Write out the whole listing, matching it exactly.

──────

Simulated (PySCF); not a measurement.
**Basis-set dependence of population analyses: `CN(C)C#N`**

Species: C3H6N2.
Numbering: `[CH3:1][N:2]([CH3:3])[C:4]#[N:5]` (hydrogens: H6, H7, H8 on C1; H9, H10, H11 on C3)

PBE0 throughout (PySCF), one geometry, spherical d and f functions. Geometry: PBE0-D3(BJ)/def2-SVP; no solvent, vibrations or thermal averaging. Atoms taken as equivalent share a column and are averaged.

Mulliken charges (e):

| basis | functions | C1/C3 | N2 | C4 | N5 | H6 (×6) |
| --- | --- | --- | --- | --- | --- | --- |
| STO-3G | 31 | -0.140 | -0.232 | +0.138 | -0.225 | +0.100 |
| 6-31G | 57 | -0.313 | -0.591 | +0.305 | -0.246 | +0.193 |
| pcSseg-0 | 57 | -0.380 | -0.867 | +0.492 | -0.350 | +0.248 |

──────

-- Response --
Simulated (PySCF); not a measurement.
**Basis-set dependence of population analyses: `CN(C)C#N`**

Species: C3H6N2.
Numbering: `[CH3:1][N:2]([CH3:3])[C:4]#[N:5]` (hydrogens: H6, H7, H8 on C1; H9, H10, H11 on C3)

PBE0 throughout (PySCF), one geometry, spherical d and f functions. Geometry: PBE0-D3(BJ)/def2-SVP; no solvent, vibrations or thermal averaging. Atoms taken as equivalent share a column and are averaged.

Mulliken charges (e):

| basis | functions | C1/C3 | N2 | C4 | N5 | H6 (×6) |
| --- | --- | --- | --- | --- | --- | --- |
| STO-3G | 31 | -0.140 | -0.232 | +0.138 | -0.225 | +0.100 |
| 6-31G | 57 | -0.313 | -0.591 | +0.305 | -0.246 | +0.193 |
| pcSseg-0 | 57 | -0.380 | -0.867 | +0.492 | -0.350 | +0.248 |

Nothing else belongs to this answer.